■ WORK ORDER ■
Without altering a single character, set down all of the data below.

■ ENTRIES SHOWN ■
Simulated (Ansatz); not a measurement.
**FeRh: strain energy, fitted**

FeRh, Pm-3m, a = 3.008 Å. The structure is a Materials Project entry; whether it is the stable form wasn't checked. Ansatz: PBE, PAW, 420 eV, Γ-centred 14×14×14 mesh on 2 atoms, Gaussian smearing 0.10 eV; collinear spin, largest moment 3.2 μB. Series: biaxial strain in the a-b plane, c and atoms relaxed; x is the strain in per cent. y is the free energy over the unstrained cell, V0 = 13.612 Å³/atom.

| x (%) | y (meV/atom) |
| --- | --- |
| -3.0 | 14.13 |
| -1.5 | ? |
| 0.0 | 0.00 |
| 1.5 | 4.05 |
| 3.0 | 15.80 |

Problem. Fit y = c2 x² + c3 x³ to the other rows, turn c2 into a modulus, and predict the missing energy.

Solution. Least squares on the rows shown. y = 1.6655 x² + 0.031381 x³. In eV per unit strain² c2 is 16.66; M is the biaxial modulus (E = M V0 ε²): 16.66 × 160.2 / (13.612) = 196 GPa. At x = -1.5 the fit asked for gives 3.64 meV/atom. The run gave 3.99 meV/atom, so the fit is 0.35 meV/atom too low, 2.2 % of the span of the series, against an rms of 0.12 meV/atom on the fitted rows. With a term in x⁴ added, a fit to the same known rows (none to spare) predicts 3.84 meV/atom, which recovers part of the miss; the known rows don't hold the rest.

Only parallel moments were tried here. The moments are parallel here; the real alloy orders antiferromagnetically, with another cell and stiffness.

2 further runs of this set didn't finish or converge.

■ SOLUTION ■
Simulated (Ansatz); not a measurement.
**FeRh: strain energy, fitted**

FeRh, Pm-3m, a = 3.008 Å. The structure is a Materials Project entry; whether it is the stable form wasn't checked. Ansatz: PBE, PAW, 420 eV, Γ-centred 14×14×14 mesh on 2 atoms, Gaussian smearing 0.10 eV; collinear spin, largest moment 3.2 μB. Series: biaxial strain in the a-b plane, c and atoms relaxed; x is the strain in per cent. y is the free energy over the unstrained cell, V0 = 13.612 Å³/atom.

| x (%) | y (meV/atom) |
| --- | --- |
| -3.0 | 14.13 |
| -1.5 | ? |
| 0.0 | 0.00 |
| 1.5 | 4.05 |
| 3.0 | 15.80 |

Problem. Fit y = c2 x² + c3 x³ to the other rows, turn c2 into a modulus, and predict the missing energy.

Solution. Least squares on the rows shown. y = 1.6655 x² + 0.031381 x³. In eV per unit strain² c2 is 16.66; M is the biaxial modulus (E = M V0 ε²): 16.66 × 160.2 / (13.612) = 196 GPa. At x = -1.5 the fit asked for gives 3.64 meV/atom. The run gave 3.99 meV/atom, so the fit is 0.35 meV/atom too low, 2.2 % of the span of the series, against an rms of 0.12 meV/atom on the fitted rows. With a term in x⁴ added, a fit to the same known rows (none to spare) predicts 3.84 meV/atom, which recovers part of the miss; the known rows don't hold the rest.

Only parallel moments were tried here. The moments are parallel here; the real alloy orders antiferromagnetically, with another cell and stiffness.

2 further runs of this set didn't finish or converge.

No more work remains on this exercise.